....

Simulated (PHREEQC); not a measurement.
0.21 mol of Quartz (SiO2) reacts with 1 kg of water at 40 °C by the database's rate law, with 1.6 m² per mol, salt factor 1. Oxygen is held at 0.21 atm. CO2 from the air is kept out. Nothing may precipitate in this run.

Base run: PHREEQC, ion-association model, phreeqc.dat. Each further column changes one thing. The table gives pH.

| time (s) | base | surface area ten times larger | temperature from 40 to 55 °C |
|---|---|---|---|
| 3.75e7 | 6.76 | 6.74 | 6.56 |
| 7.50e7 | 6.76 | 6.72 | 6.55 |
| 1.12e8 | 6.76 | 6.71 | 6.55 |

....

Would you give the data above again, exactly as written?

§ **Answer section**
Simulated (PHREEQC); not a measurement.
0.21 mol of Quartz (SiO2) reacts with 1 kg of water at 40 °C by the database's rate law, with 1.6 m² per mol, salt factor 1. Oxygen is held at 0.21 atm. CO2 from the air is kept out. Nothing may precipitate in this run.

Base run: PHREEQC, ion-association model, phreeqc.dat. Each further column changes one thing. The table gives pH.

| time (s) | base | surface area ten times larger | temperature from 40 to 55 °C |
|---|---|---|---|
| 3.75e7 | 6.76 | 6.74 | 6.56 |
| 7.50e7 | 6.76 | 6.72 | 6.55 |
| 1.12e8 | 6.76 | 6.71 | 6.55 |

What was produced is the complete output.